Action item:
Output, without any change, the listing below from its opening line up to and including the line with "Ansatz 0.2.0; DFT".

Dataset entries:
= = =

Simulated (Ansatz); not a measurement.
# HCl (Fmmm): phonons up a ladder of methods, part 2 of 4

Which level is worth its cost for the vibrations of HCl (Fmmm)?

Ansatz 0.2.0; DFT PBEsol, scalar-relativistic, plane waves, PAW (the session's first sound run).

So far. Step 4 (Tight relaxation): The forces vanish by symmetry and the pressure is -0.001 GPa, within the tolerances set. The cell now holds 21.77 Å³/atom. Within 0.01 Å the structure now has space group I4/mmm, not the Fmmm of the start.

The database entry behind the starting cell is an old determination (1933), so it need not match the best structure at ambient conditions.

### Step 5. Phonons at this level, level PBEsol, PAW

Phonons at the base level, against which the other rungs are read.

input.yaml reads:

= = =

Written solution:
Simulated (Ansatz); not a measurement.
# HCl (Fmmm): phonons up a ladder of methods, part 2 of 4

Which level is worth its cost for the vibrations of HCl (Fmmm)?

Ansatz 0.2.0; DFT PBEsol, scalar-relativistic, plane waves, PAW (the session's first sound run).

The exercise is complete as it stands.